Data supplied
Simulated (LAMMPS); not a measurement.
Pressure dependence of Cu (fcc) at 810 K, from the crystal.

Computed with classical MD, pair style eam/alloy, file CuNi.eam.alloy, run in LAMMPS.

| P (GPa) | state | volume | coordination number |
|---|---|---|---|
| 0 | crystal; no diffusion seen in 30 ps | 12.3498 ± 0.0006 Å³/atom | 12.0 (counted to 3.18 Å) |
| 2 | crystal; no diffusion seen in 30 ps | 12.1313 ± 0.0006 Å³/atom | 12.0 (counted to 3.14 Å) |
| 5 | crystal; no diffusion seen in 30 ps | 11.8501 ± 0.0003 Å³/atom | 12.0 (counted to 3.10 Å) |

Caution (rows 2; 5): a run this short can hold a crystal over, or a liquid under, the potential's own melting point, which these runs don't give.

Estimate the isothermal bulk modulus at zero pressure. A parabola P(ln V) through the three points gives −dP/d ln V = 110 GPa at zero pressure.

Required action
The reply should hold only the lines of the listing above starting at the line containing "to 3.14 Å) |" and ending at the line containing "to 3.10 Å) |", exactly as written.

Answer section
| 2 | crystal; no diffusion seen in 30 ps | 12.1313 ± 0.0006 Å³/atom | 12.0 (counted to 3.14 Å) |
| 5 | crystal; no diffusion seen in 30 ps | 11.8501 ± 0.0003 Å³/atom | 12.0 (counted to 3.10 Å) |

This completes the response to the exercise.